ACTIVITY: Write down exactly the lines of the records below, beginning with the first and ending with the line that includes "Result: The run".

- - -

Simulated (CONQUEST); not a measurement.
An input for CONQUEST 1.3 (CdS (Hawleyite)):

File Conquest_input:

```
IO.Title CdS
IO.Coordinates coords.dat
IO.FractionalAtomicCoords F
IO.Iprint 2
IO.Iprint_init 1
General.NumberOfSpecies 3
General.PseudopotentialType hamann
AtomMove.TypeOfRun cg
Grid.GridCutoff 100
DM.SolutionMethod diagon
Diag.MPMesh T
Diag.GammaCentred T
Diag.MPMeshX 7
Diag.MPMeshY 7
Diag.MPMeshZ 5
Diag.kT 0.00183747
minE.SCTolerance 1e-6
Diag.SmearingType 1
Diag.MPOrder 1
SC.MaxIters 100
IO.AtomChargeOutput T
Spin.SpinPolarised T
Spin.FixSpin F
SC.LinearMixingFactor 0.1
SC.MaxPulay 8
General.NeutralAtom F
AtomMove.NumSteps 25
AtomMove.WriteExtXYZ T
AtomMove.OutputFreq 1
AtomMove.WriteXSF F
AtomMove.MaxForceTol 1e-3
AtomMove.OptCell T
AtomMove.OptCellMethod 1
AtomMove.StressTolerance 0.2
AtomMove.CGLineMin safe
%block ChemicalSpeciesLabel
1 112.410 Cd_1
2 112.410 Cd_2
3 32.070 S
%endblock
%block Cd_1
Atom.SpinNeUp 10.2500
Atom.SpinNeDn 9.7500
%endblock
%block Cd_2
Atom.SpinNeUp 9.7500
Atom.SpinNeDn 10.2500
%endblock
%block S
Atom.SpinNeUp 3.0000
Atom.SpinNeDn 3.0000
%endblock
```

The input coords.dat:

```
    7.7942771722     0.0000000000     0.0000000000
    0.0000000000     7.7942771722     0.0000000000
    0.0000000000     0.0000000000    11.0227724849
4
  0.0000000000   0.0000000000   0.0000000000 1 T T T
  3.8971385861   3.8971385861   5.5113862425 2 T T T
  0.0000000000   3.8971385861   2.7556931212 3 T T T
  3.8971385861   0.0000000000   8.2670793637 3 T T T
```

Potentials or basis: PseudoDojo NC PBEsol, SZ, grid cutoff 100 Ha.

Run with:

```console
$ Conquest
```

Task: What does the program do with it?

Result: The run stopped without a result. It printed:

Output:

- - -

EXPECTED ANSWER:
Simulated (CONQUEST); not a measurement.
An input for CONQUEST 1.3 (CdS (Hawleyite)):

File Conquest_input:

```
IO.Title CdS
IO.Coordinates coords.dat
IO.FractionalAtomicCoords F
IO.Iprint 2
IO.Iprint_init 1
General.NumberOfSpecies 3
General.PseudopotentialType hamann
AtomMove.TypeOfRun cg
Grid.GridCutoff 100
DM.SolutionMethod diagon
Diag.MPMesh T
Diag.GammaCentred T
Diag.MPMeshX 7
Diag.MPMeshY 7
Diag.MPMeshZ 5
Diag.kT 0.00183747
minE.SCTolerance 1e-6
Diag.SmearingType 1
Diag.MPOrder 1
SC.MaxIters 100
IO.AtomChargeOutput T
Spin.SpinPolarised T
Spin.FixSpin F
SC.LinearMixingFactor 0.1
SC.MaxPulay 8
General.NeutralAtom F
AtomMove.NumSteps 25
AtomMove.WriteExtXYZ T
AtomMove.OutputFreq 1
AtomMove.WriteXSF F
AtomMove.MaxForceTol 1e-3
AtomMove.OptCell T
AtomMove.OptCellMethod 1
AtomMove.StressTolerance 0.2
AtomMove.CGLineMin safe
%block ChemicalSpeciesLabel
1 112.410 Cd_1
2 112.410 Cd_2
3 32.070 S
%endblock
%block Cd_1
Atom.SpinNeUp 10.2500
Atom.SpinNeDn 9.7500
%endblock
%block Cd_2
Atom.SpinNeUp 9.7500
Atom.SpinNeDn 10.2500
%endblock
%block S
Atom.SpinNeUp 3.0000
Atom.SpinNeDn 3.0000
%endblock
```

The input coords.dat:

```
    7.7942771722     0.0000000000     0.0000000000
    0.0000000000     7.7942771722     0.0000000000
    0.0000000000     0.0000000000    11.0227724849
4
  0.0000000000   0.0000000000   0.0000000000 1 T T T
  3.8971385861   3.8971385861   5.5113862425 2 T T T
  0.0000000000   3.8971385861   2.7556931212 3 T T T
  3.8971385861   0.0000000000   8.2670793637 3 T T T
```

Potentials or basis: PseudoDojo NC PBEsol, SZ, grid cutoff 100 Ha.

Run with:

```console
$ Conquest
```

Task: What does the program do with it?

Result: The run stopped without a result. It printed:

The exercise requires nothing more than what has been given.